>>>>

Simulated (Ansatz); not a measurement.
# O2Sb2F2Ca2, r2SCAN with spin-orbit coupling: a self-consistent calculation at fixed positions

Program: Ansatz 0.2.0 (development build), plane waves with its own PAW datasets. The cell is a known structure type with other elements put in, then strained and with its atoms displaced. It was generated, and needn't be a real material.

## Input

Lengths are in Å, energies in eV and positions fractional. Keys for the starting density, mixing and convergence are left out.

<<<<

# Work instruction:
Transcribe all of the lines in the records precisely.

# Written response:
Simulated (Ansatz); not a measurement.
# O2Sb2F2Ca2, r2SCAN with spin-orbit coupling: a self-consistent calculation at fixed positions

Program: Ansatz 0.2.0 (development build), plane waves with its own PAW datasets. The cell is a known structure type with other elements put in, then strained and with its atoms displaced. It was generated, and needn't be a real material.

## Input

Lengths are in Å, energies in eV and positions fractional. Keys for the starting density, mixing and convergence are left out.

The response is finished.